▸ **Data extracts**:
== == ==
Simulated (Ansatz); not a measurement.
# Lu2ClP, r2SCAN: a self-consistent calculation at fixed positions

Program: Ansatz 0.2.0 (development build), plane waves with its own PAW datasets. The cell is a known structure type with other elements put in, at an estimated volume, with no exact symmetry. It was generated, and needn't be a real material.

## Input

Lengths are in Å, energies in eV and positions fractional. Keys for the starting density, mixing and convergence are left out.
== == ==

▸ **Work request**:
Extract all the material, leaving every line as it is.

▸ **Reply**:
Simulated (Ansatz); not a measurement.
# Lu2ClP, r2SCAN: a self-consistent calculation at fixed positions

Program: Ansatz 0.2.0 (development build), plane waves with its own PAW datasets. The cell is a known structure type with other elements put in, at an estimated volume, with no exact symmetry. It was generated, and needn't be a real material.

## Input

Lengths are in Å, energies in eV and positions fractional. Keys for the starting density, mixing and convergence are left out.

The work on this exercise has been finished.